ASSIGNED TASK: Reproduce all of the material, keeping each line intact.

PROVIDED RECORDS:
*** Block opens ***
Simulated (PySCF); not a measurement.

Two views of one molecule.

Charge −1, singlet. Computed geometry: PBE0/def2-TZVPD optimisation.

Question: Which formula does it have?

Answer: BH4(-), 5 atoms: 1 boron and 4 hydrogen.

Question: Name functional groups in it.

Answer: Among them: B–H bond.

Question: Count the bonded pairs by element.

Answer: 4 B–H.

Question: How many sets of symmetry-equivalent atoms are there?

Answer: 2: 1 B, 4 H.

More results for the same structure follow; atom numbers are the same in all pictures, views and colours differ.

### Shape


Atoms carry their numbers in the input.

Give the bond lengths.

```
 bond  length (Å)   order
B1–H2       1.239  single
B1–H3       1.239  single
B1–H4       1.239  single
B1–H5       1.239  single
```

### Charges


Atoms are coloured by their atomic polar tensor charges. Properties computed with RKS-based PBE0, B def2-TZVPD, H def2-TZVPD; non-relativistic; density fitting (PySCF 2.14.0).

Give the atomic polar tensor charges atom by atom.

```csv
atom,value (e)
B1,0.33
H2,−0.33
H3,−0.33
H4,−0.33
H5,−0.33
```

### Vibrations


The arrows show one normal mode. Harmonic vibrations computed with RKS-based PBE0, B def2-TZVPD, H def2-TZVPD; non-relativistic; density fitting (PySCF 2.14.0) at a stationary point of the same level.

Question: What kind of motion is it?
*** Block closes ***

WORKED SOLUTION:
Simulated (PySCF); not a measurement.

Two views of one molecule.

Charge −1, singlet. Computed geometry: PBE0/def2-TZVPD optimisation.

Question: Which formula does it have?

Answer: BH4(-), 5 atoms: 1 boron and 4 hydrogen.

Question: Name functional groups in it.

Answer: Among them: B–H bond.

Question: Count the bonded pairs by element.

Answer: 4 B–H.

Question: How many sets of symmetry-equivalent atoms are there?

Answer: 2: 1 B, 4 H.

More results for the same structure follow; atom numbers are the same in all pictures, views and colours differ.

### Shape


Atoms carry their numbers in the input.

Give the bond lengths.

```
 bond  length (Å)   order
B1–H2       1.239  single
B1–H3       1.239  single
B1–H4       1.239  single
B1–H5       1.239  single
```

### Charges


Atoms are coloured by their atomic polar tensor charges. Properties computed with RKS-based PBE0, B def2-TZVPD, H def2-TZVPD; non-relativistic; density fitting (PySCF 2.14.0).

Give the atomic polar tensor charges atom by atom.

```csv
atom,value (e)
B1,0.33
H2,−0.33
H3,−0.33
H4,−0.33
H5,−0.33
```

### Vibrations


The arrows show one normal mode. Harmonic vibrations computed with RKS-based PBE0, B def2-TZVPD, H def2-TZVPD; non-relativistic; density fitting (PySCF 2.14.0) at a stationary point of the same level.

Question: What kind of motion is it?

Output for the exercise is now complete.